RECORDS SUPPLIED:
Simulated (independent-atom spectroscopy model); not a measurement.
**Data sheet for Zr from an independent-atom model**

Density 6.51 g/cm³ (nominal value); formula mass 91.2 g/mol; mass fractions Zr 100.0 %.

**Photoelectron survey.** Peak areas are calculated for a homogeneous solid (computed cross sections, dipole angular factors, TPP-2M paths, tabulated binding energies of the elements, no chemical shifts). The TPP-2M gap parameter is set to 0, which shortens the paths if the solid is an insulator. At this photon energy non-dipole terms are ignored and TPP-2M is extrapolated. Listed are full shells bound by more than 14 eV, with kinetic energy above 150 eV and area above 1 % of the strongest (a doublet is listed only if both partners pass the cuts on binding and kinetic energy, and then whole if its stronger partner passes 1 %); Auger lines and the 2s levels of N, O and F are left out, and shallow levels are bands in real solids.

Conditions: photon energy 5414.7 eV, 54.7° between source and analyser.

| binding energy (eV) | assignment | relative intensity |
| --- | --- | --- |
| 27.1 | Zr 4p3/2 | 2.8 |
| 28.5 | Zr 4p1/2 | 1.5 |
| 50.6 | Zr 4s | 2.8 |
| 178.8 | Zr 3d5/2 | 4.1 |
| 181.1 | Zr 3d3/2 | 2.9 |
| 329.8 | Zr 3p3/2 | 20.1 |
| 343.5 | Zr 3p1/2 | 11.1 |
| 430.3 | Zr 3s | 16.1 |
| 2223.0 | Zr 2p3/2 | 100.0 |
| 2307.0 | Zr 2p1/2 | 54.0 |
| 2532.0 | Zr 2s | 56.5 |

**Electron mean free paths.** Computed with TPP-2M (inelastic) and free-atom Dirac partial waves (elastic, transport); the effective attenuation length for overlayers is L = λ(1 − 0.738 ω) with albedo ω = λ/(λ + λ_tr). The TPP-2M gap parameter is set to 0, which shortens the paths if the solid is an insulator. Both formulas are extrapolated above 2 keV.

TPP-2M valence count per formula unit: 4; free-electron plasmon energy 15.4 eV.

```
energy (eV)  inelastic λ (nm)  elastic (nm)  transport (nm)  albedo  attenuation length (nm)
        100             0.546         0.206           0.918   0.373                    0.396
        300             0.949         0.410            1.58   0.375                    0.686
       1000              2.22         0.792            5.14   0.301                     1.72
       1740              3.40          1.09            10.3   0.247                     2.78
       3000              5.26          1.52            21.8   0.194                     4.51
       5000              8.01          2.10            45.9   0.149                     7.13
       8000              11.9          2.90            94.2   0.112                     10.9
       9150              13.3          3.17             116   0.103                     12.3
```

EXERCISE: With the line containing "Density 6.51 g/cm³" as the last one, please set down exactly the lines of the records above from their very first line, and nothing more.

RESPONSE AREA:
Simulated (independent-atom spectroscopy model); not a measurement.
**Data sheet for Zr from an independent-atom model**

Density 6.51 g/cm³ (nominal value); formula mass 91.2 g/mol; mass fractions Zr 100.0 %.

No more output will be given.